◆ Given information:
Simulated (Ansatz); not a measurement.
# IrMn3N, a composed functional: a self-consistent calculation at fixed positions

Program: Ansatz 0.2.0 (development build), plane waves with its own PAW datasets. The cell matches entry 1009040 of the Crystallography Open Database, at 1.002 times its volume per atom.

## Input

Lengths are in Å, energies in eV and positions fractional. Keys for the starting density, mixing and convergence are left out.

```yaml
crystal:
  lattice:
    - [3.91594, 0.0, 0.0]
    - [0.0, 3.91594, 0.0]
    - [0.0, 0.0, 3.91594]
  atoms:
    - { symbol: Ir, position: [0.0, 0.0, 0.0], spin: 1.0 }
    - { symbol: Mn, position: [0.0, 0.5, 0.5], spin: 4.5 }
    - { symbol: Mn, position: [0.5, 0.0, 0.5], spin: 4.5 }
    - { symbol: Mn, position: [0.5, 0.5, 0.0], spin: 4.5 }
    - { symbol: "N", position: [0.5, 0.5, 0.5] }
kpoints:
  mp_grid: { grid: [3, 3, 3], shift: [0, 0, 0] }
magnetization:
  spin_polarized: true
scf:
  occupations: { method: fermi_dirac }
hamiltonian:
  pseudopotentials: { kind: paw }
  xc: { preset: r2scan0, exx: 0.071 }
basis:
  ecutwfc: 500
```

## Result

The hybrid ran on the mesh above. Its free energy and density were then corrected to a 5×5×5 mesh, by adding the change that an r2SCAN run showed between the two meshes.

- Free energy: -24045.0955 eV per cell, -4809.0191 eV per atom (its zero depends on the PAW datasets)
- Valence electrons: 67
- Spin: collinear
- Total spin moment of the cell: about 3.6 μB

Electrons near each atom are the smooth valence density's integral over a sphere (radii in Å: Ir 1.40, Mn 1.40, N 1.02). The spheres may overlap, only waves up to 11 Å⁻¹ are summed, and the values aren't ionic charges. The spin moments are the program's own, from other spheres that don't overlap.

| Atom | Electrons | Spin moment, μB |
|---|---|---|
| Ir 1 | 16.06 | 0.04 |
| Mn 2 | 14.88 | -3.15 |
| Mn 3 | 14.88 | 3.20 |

◆ Activity:
Repeat exactly the lines of the data from the first one through the line with "# IrMn3N, a", both of them included.

◆ Exercise solution:
Simulated (Ansatz); not a measurement.
# IrMn3N, a composed functional: a self-consistent calculation at fixed positions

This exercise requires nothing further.